----------------------------------------

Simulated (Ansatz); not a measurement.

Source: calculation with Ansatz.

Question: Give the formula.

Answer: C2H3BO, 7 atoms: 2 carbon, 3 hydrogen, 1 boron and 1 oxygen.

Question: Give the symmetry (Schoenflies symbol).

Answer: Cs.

----------------------------------------

__ACTION ITEM__
The answer is the run of lines above from the line containing "Question: Give the formula." through the line containing "Question: Give the symmetry", copied exactly and alone.

__REPLY__
Question: Give the formula.

Answer: C2H3BO, 7 atoms: 2 carbon, 3 hydrogen, 1 boron and 1 oxygen.

Question: Give the symmetry (Schoenflies symbol).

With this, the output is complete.